**Work order**
Write the records out again, exactly.

**Dataset records**

--

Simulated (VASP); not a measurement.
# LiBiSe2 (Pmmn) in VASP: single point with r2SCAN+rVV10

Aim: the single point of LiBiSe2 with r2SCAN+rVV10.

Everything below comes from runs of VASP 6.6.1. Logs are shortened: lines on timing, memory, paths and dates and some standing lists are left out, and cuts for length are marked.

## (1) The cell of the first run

--

**Answer section**
Simulated (VASP); not a measurement.
# LiBiSe2 (Pmmn) in VASP: single point with r2SCAN+rVV10

Aim: the single point of LiBiSe2 with r2SCAN+rVV10.

Everything below comes from runs of VASP 6.6.1. Logs are shortened: lines on timing, memory, paths and dates and some standing lists are left out, and cuts for length are marked.

## (1) The cell of the first run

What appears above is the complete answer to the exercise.